### Assignment
Every entry is to be returned verbatim.

### Dataset records
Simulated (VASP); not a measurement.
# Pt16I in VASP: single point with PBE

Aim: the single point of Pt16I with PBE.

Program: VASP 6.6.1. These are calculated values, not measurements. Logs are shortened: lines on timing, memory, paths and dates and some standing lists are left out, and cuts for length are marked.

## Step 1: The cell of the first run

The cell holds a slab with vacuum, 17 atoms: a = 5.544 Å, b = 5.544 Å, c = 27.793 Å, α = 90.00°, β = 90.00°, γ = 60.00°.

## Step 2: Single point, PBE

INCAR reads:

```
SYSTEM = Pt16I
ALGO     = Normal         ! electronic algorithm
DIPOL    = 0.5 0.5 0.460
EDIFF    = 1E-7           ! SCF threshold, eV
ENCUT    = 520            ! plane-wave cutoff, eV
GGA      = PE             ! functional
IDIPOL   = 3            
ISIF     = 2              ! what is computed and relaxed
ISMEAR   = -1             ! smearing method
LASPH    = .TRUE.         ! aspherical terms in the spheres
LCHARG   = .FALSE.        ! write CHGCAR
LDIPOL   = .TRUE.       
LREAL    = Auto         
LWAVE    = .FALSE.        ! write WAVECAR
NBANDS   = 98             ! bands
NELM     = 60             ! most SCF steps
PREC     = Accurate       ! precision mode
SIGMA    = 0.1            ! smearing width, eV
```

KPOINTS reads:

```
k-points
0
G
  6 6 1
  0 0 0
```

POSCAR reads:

### Answer section
Simulated (VASP); not a measurement.
# Pt16I in VASP: single point with PBE

Aim: the single point of Pt16I with PBE.

Program: VASP 6.6.1. These are calculated values, not measurements. Logs are shortened: lines on timing, memory, paths and dates and some standing lists are left out, and cuts for length are marked.

## Step 1: The cell of the first run

The cell holds a slab with vacuum, 17 atoms: a = 5.544 Å, b = 5.544 Å, c = 27.793 Å, α = 90.00°, β = 90.00°, γ = 60.00°.

## Step 2: Single point, PBE

INCAR reads:

```
SYSTEM = Pt16I
ALGO     = Normal         ! electronic algorithm
DIPOL    = 0.5 0.5 0.460
EDIFF    = 1E-7           ! SCF threshold, eV
ENCUT    = 520            ! plane-wave cutoff, eV
GGA      = PE             ! functional
IDIPOL   = 3            
ISIF     = 2              ! what is computed and relaxed
ISMEAR   = -1             ! smearing method
LASPH    = .TRUE.         ! aspherical terms in the spheres
LCHARG   = .FALSE.        ! write CHGCAR
LDIPOL   = .TRUE.       
LREAL    = Auto         
LWAVE    = .FALSE.        ! write WAVECAR
NBANDS   = 98             ! bands
NELM     = 60             ! most SCF steps
PREC     = Accurate       ! precision mode
SIGMA    = 0.1            ! smearing width, eV
```

KPOINTS reads:

```
k-points
0
G
  6 6 1
  0 0 0
```

POSCAR reads:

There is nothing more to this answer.